_Data to examine_:
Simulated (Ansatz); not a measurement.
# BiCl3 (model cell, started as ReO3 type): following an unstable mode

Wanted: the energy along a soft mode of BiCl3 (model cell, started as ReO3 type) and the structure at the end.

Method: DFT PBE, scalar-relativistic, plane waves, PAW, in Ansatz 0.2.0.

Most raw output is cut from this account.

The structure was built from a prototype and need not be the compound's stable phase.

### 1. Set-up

_Work request_:
Please reproduce every line shown above, exactly as written.

_Reply_:
Simulated (Ansatz); not a measurement.
# BiCl3 (model cell, started as ReO3 type): following an unstable mode

Wanted: the energy along a soft mode of BiCl3 (model cell, started as ReO3 type) and the structure at the end.

Method: DFT PBE, scalar-relativistic, plane waves, PAW, in Ansatz 0.2.0.

Most raw output is cut from this account.

The structure was built from a prototype and need not be the compound's stable phase.

### 1. Set-up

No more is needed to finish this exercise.